> [Task item]
Give back the listing word for word, from top to bottom.

> [Data supplied]
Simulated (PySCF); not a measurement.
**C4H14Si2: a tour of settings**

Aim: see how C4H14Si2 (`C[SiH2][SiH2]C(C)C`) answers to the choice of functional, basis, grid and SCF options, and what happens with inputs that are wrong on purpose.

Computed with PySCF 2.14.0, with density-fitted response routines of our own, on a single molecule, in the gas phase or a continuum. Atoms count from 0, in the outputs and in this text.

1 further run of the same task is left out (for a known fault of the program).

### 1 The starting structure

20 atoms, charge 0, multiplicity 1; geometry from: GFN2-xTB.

> [Solution]
Simulated (PySCF); not a measurement.
**C4H14Si2: a tour of settings**

Aim: see how C4H14Si2 (`C[SiH2][SiH2]C(C)C`) answers to the choice of functional, basis, grid and SCF options, and what happens with inputs that are wrong on purpose.

Computed with PySCF 2.14.0, with density-fitted response routines of our own, on a single molecule, in the gas phase or a continuum. Atoms count from 0, in the outputs and in this text.

1 further run of the same task is left out (for a known fault of the program).

### 1 The starting structure

20 atoms, charge 0, multiplicity 1; geometry from: GFN2-xTB.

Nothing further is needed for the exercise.